§ **Records shown**:
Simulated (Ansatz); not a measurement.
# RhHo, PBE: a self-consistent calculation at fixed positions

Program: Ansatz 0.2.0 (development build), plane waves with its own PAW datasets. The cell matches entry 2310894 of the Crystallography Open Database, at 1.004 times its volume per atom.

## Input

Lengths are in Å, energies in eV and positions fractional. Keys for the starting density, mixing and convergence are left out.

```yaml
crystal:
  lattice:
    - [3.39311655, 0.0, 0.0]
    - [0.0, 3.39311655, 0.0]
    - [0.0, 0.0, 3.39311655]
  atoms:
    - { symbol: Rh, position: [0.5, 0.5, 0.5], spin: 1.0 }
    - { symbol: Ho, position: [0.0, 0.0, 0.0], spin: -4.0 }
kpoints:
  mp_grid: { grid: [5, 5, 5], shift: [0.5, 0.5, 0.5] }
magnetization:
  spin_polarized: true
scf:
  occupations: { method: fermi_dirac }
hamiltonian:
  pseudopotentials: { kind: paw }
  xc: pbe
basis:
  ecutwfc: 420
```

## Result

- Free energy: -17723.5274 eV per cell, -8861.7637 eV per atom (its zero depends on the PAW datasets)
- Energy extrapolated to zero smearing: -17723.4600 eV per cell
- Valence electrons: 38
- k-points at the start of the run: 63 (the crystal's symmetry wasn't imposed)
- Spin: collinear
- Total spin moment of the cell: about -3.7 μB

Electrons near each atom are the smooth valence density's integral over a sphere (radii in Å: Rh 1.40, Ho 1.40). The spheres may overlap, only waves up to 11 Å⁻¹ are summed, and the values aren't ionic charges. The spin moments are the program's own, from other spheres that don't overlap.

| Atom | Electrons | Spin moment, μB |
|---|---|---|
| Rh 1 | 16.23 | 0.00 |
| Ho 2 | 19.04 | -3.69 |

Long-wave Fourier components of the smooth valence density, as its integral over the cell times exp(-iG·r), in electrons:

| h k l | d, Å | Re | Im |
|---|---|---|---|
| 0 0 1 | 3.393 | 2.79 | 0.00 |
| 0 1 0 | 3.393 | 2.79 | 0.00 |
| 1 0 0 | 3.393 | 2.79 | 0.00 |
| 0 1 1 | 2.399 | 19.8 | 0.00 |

§ **Task item**: Look above and return each line of the records exactly, from the very first through the line with "19.04 | -3.69 |", both included.

§ **Solution**:
Simulated (Ansatz); not a measurement.
# RhHo, PBE: a self-consistent calculation at fixed positions

Program: Ansatz 0.2.0 (development build), plane waves with its own PAW datasets. The cell matches entry 2310894 of the Crystallography Open Database, at 1.004 times its volume per atom.

## Input

Lengths are in Å, energies in eV and positions fractional. Keys for the starting density, mixing and convergence are left out.

```yaml
crystal:
  lattice:
    - [3.39311655, 0.0, 0.0]
    - [0.0, 3.39311655, 0.0]
    - [0.0, 0.0, 3.39311655]
  atoms:
    - { symbol: Rh, position: [0.5, 0.5, 0.5], spin: 1.0 }
    - { symbol: Ho, position: [0.0, 0.0, 0.0], spin: -4.0 }
kpoints:
  mp_grid: { grid: [5, 5, 5], shift: [0.5, 0.5, 0.5] }
magnetization:
  spin_polarized: true
scf:
  occupations: { method: fermi_dirac }
hamiltonian:
  pseudopotentials: { kind: paw }
  xc: pbe
basis:
  ecutwfc: 420
```

## Result

- Free energy: -17723.5274 eV per cell, -8861.7637 eV per atom (its zero depends on the PAW datasets)
- Energy extrapolated to zero smearing: -17723.4600 eV per cell
- Valence electrons: 38
- k-points at the start of the run: 63 (the crystal's symmetry wasn't imposed)
- Spin: collinear
- Total spin moment of the cell: about -3.7 μB

Electrons near each atom are the smooth valence density's integral over a sphere (radii in Å: Rh 1.40, Ho 1.40). The spheres may overlap, only waves up to 11 Å⁻¹ are summed, and the values aren't ionic charges. The spin moments are the program's own, from other spheres that don't overlap.

| Atom | Electrons | Spin moment, μB |
|---|---|---|
| Rh 1 | 16.23 | 0.00 |
| Ho 2 | 19.04 | -3.69 |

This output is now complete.